WORK TASK ::
Emit the entire listing verbatim.

BEGIN

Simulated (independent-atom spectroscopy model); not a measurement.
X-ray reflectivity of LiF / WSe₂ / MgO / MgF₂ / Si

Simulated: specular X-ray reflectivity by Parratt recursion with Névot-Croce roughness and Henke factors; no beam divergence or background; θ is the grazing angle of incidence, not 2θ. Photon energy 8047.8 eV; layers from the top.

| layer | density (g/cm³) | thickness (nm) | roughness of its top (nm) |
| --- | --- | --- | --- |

END

WRITTEN ANSWER ::
Simulated (independent-atom spectroscopy model); not a measurement.
X-ray reflectivity of LiF / WSe₂ / MgO / MgF₂ / Si

Simulated: specular X-ray reflectivity by Parratt recursion with Névot-Croce roughness and Henke factors; no beam divergence or background; θ is the grazing angle of incidence, not 2θ. Photon energy 8047.8 eV; layers from the top.

| layer | density (g/cm³) | thickness (nm) | roughness of its top (nm) |
| --- | --- | --- | --- |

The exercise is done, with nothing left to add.